INFORMATION SUPPLIED:
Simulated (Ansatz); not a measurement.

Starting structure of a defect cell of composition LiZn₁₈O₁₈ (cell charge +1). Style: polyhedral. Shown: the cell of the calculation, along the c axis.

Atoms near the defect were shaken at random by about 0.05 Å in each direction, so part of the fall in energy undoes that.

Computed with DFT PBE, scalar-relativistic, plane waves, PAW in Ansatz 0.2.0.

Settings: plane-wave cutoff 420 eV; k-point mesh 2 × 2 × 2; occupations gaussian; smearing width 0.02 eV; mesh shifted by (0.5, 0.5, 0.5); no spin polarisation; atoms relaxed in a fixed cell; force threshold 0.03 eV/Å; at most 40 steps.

WORK TASK:
Once the records are read, print each of them exactly as written.

WRITTEN SOLUTION:
Simulated (Ansatz); not a measurement.

Starting structure of a defect cell of composition LiZn₁₈O₁₈ (cell charge +1). Style: polyhedral. Shown: the cell of the calculation, along the c axis.

Atoms near the defect were shaken at random by about 0.05 Å in each direction, so part of the fall in energy undoes that.

Computed with DFT PBE, scalar-relativistic, plane waves, PAW in Ansatz 0.2.0.

Settings: plane-wave cutoff 420 eV; k-point mesh 2 × 2 × 2; occupations gaussian; smearing width 0.02 eV; mesh shifted by (0.5, 0.5, 0.5); no spin polarisation; atoms relaxed in a fixed cell; force threshold 0.03 eV/Å; at most 40 steps.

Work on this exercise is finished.